### Input data
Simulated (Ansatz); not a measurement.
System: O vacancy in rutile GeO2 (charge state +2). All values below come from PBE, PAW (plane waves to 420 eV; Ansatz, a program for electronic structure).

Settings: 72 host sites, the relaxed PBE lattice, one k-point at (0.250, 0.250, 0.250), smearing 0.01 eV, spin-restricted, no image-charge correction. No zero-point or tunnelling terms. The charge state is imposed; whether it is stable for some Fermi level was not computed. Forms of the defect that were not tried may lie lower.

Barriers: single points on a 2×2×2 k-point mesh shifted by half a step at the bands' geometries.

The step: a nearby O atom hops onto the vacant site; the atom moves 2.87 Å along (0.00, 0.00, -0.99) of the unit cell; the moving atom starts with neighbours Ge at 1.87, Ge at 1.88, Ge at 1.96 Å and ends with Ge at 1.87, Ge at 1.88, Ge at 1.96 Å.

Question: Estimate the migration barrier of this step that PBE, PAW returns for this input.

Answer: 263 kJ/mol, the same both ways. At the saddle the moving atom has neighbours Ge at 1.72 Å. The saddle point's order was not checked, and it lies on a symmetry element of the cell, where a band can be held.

### Required action
Start with the line above that contains "Barriers: single points" and end with the line that contains "Question: Estimate the". Write out those lines exactly, and only those.

### Problem solution
Barriers: single points on a 2×2×2 k-point mesh shifted by half a step at the bands' geometries.

The step: a nearby O atom hops onto the vacant site; the atom moves 2.87 Å along (0.00, 0.00, -0.99) of the unit cell; the moving atom starts with neighbours Ge at 1.87, Ge at 1.88, Ge at 1.96 Å and ends with Ge at 1.87, Ge at 1.88, Ge at 1.96 Å.

Question: Estimate the migration barrier of this step that PBE, PAW returns for this input.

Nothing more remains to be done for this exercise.